**BRIEF:** A verbatim transcript of the lines below, starting at the first and ending with the one that holds "Task: Estimate the effect on the stress.", is what should be produced.

<<<<

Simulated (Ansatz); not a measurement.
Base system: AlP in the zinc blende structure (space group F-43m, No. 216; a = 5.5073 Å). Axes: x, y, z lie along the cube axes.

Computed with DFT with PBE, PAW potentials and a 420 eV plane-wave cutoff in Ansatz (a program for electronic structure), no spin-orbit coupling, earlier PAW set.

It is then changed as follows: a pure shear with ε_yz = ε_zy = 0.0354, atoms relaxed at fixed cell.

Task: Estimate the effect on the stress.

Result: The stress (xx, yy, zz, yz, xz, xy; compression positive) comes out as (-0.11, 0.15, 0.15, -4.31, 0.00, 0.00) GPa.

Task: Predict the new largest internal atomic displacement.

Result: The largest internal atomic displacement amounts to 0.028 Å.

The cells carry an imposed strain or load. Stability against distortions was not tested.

>>>>

**WRITTEN SOLUTION:**
Simulated (Ansatz); not a measurement.
Base system: AlP in the zinc blende structure (space group F-43m, No. 216; a = 5.5073 Å). Axes: x, y, z lie along the cube axes.

Computed with DFT with PBE, PAW potentials and a 420 eV plane-wave cutoff in Ansatz (a program for electronic structure), no spin-orbit coupling, earlier PAW set.

It is then changed as follows: a pure shear with ε_yz = ε_zy = 0.0354, atoms relaxed at fixed cell.

Task: Estimate the effect on the stress.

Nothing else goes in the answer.